__Supplied data__.
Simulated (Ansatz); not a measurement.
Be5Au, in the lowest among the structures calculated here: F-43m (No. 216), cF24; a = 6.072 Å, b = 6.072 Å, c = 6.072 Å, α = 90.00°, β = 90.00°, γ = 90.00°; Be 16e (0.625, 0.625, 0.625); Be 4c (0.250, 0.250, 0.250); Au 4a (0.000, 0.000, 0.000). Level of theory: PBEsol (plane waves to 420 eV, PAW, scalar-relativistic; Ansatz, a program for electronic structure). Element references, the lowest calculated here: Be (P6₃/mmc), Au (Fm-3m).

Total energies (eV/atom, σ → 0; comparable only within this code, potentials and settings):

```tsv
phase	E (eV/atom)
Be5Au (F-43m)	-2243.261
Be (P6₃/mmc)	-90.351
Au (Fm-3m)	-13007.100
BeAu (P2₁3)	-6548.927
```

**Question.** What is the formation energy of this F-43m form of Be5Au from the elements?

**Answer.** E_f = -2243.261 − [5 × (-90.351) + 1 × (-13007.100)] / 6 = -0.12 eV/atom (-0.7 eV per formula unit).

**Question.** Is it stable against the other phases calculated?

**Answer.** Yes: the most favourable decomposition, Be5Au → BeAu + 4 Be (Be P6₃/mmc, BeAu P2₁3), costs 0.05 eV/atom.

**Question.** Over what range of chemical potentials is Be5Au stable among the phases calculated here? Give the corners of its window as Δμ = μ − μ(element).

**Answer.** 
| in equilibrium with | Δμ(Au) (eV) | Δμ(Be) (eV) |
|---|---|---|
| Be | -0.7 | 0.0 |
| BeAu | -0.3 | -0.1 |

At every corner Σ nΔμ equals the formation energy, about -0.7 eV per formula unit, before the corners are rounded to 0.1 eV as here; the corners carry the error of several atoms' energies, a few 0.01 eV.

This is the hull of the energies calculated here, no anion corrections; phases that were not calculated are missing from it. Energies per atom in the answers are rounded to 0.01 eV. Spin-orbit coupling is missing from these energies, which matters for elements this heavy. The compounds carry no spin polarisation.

__Work task__.
Your task for the entries above: copy exactly the span starting with the line with "Be | -0.7 | 0.0 |" and going on through the line with "At every corner", both lines included, and nothing else.

__Exercise response__.
| Be | -0.7 | 0.0 |
| BeAu | -0.3 | -0.1 |

At every corner Σ nΔμ equals the formation energy, about -0.7 eV per formula unit, before the corners are rounded to 0.1 eV as here; the corners carry the error of several atoms' energies, a few 0.01 eV.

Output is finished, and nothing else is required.